Material supplied:
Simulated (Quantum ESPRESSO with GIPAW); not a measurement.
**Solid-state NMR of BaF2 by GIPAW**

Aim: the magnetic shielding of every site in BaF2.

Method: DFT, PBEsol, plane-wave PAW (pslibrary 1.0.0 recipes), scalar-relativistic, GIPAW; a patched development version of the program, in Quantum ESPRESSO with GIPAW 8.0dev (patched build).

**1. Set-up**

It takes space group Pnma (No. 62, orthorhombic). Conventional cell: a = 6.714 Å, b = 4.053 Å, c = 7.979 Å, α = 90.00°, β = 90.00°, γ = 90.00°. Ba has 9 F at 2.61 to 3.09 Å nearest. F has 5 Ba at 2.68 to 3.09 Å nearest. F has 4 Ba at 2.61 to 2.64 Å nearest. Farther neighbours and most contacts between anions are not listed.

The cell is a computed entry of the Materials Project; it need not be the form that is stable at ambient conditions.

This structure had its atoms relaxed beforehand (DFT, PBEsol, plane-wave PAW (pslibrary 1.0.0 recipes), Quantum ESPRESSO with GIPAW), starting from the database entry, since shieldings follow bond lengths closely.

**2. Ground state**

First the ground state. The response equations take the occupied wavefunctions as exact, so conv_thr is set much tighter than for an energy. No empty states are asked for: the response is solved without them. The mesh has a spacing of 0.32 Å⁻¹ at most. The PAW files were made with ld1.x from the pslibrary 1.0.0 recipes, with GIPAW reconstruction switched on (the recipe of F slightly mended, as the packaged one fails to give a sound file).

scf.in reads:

Work order:
For this exercise, set down all of the entries again word for word.

Worked solution:
Simulated (Quantum ESPRESSO with GIPAW); not a measurement.
**Solid-state NMR of BaF2 by GIPAW**

Aim: the magnetic shielding of every site in BaF2.

Method: DFT, PBEsol, plane-wave PAW (pslibrary 1.0.0 recipes), scalar-relativistic, GIPAW; a patched development version of the program, in Quantum ESPRESSO with GIPAW 8.0dev (patched build).

**1. Set-up**

It takes space group Pnma (No. 62, orthorhombic). Conventional cell: a = 6.714 Å, b = 4.053 Å, c = 7.979 Å, α = 90.00°, β = 90.00°, γ = 90.00°. Ba has 9 F at 2.61 to 3.09 Å nearest. F has 5 Ba at 2.68 to 3.09 Å nearest. F has 4 Ba at 2.61 to 2.64 Å nearest. Farther neighbours and most contacts between anions are not listed.

The cell is a computed entry of the Materials Project; it need not be the form that is stable at ambient conditions.

This structure had its atoms relaxed beforehand (DFT, PBEsol, plane-wave PAW (pslibrary 1.0.0 recipes), Quantum ESPRESSO with GIPAW), starting from the database entry, since shieldings follow bond lengths closely.

**2. Ground state**

First the ground state. The response equations take the occupied wavefunctions as exact, so conv_thr is set much tighter than for an energy. No empty states are asked for: the response is solved without them. The mesh has a spacing of 0.32 Å⁻¹ at most. The PAW files were made with ld1.x from the pslibrary 1.0.0 recipes, with GIPAW reconstruction switched on (the recipe of F slightly mended, as the packaged one fails to give a sound file).

scf.in reads:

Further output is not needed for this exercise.